┌──

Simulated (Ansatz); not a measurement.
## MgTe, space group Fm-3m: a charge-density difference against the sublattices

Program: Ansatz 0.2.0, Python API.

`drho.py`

└──

Take the lines from the first line of the listing up to and including the line with "Program: Ansatz 0.2.0, Python API." and give them again exactly.

Simulated (Ansatz); not a measurement.
## MgTe, space group Fm-3m: a charge-density difference against the sublattices

Program: Ansatz 0.2.0, Python API.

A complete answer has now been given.